((
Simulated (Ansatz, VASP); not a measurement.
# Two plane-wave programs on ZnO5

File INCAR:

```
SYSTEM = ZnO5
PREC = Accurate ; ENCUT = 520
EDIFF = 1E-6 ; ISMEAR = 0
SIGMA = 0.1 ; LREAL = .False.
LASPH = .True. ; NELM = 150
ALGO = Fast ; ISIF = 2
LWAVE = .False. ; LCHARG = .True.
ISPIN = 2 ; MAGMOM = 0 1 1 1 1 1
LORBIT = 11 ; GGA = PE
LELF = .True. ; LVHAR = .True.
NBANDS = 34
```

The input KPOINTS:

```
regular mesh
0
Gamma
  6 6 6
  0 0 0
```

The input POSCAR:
))

▶ Task item: Every entry should be transcribed exactly, with nothing omitted.

▶ Written response:
Simulated (Ansatz, VASP); not a measurement.
# Two plane-wave programs on ZnO5

File INCAR:

```
SYSTEM = ZnO5
PREC = Accurate ; ENCUT = 520
EDIFF = 1E-6 ; ISMEAR = 0
SIGMA = 0.1 ; LREAL = .False.
LASPH = .True. ; NELM = 150
ALGO = Fast ; ISIF = 2
LWAVE = .False. ; LCHARG = .True.
ISPIN = 2 ; MAGMOM = 0 1 1 1 1 1
LORBIT = 11 ; GGA = PE
LELF = .True. ; LVHAR = .True.
NBANDS = 34
```

The input KPOINTS:

```
regular mesh
0
Gamma
  6 6 6
  0 0 0
```

The input POSCAR:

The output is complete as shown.